*Task item*
Write out the data below exactly, beginning with the first line and ending once the line that has "Question: How do" is written.

*Entries shown*
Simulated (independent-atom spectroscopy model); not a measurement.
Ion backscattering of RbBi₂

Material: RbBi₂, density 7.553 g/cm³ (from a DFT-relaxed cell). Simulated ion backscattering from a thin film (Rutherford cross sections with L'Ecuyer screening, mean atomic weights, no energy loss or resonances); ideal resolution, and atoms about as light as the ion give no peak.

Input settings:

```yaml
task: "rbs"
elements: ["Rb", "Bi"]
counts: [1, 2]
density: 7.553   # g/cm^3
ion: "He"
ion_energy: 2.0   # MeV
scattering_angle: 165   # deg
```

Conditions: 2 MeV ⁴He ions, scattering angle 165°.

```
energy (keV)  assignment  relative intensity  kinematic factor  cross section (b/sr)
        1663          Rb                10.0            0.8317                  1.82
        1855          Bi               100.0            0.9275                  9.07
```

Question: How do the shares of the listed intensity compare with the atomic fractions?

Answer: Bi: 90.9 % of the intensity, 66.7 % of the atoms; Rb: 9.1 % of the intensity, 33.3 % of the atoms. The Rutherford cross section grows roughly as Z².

*Task solution*
Simulated (independent-atom spectroscopy model); not a measurement.
Ion backscattering of RbBi₂

Material: RbBi₂, density 7.553 g/cm³ (from a DFT-relaxed cell). Simulated ion backscattering from a thin film (Rutherford cross sections with L'Ecuyer screening, mean atomic weights, no energy loss or resonances); ideal resolution, and atoms about as light as the ion give no peak.

Input settings:

```yaml
task: "rbs"
elements: ["Rb", "Bi"]
counts: [1, 2]
density: 7.553   # g/cm^3
ion: "He"
ion_energy: 2.0   # MeV
scattering_angle: 165   # deg
```

Conditions: 2 MeV ⁴He ions, scattering angle 165°.

```
energy (keV)  assignment  relative intensity  kinematic factor  cross section (b/sr)
        1663          Rb                10.0            0.8317                  1.82
        1855          Bi               100.0            0.9275                  9.07
```

Question: How do the shares of the listed intensity compare with the atomic fractions?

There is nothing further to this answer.